◆ **Exercise**
Starting with the line that contains "- Spin: not polarised" and stopping after the line that contains "Long-wave Fourier components", copy the entries below exactly. Include nothing else.

● ● ● ● ● ● ●

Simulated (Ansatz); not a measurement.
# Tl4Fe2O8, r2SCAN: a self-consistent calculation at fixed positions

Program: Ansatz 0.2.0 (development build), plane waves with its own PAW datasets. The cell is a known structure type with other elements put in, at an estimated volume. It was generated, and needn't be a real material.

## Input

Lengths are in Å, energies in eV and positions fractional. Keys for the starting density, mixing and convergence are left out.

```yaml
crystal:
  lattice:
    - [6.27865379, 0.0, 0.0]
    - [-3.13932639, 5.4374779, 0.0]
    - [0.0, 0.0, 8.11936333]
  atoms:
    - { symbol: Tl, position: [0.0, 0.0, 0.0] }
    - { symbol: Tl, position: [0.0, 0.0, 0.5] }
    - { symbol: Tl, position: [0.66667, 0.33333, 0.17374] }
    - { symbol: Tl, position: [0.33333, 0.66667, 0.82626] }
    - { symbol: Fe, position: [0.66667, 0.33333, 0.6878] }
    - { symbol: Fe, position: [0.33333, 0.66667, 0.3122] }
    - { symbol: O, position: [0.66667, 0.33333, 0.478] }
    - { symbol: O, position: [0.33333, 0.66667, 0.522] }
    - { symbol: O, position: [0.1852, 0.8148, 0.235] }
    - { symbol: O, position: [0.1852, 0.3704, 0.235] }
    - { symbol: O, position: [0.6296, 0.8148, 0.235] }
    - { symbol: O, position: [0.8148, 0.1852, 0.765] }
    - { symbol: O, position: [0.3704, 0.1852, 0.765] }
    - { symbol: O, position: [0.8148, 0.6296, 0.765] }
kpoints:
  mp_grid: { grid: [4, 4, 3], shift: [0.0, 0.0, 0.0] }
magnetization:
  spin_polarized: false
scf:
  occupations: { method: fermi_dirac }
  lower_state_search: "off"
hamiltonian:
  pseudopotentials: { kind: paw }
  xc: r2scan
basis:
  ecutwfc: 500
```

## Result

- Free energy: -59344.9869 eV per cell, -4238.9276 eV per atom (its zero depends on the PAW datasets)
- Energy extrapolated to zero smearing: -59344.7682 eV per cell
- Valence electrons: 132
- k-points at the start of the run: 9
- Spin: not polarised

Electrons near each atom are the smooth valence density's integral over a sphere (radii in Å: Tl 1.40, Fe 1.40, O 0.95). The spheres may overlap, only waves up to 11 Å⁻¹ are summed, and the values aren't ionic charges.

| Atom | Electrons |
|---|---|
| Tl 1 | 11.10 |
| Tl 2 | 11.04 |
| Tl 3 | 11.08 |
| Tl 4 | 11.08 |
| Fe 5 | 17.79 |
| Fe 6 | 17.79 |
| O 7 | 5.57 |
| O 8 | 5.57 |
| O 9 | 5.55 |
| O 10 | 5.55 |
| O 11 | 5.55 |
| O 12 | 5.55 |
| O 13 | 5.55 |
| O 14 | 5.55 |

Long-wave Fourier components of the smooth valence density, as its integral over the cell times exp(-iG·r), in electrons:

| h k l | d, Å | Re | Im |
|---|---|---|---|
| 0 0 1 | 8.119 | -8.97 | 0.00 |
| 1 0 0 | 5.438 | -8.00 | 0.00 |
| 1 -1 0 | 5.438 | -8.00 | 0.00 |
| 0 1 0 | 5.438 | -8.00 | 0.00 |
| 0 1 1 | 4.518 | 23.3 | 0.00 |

● ● ● ● ● ● ●

◆ **Exercise response**
- Spin: not polarised

Electrons near each atom are the smooth valence density's integral over a sphere (radii in Å: Tl 1.40, Fe 1.40, O 0.95). The spheres may overlap, only waves up to 11 Å⁻¹ are summed, and the values aren't ionic charges.

| Atom | Electrons |
|---|---|
| Tl 1 | 11.10 |
| Tl 2 | 11.04 |
| Tl 3 | 11.08 |
| Tl 4 | 11.08 |
| Fe 5 | 17.79 |
| Fe 6 | 17.79 |
| O 7 | 5.57 |
| O 8 | 5.57 |
| O 9 | 5.55 |
| O 10 | 5.55 |
| O 11 | 5.55 |
| O 12 | 5.55 |
| O 13 | 5.55 |
| O 14 | 5.55 |

Long-wave Fourier components of the smooth valence density, as its integral over the cell times exp(-iG·r), in electrons:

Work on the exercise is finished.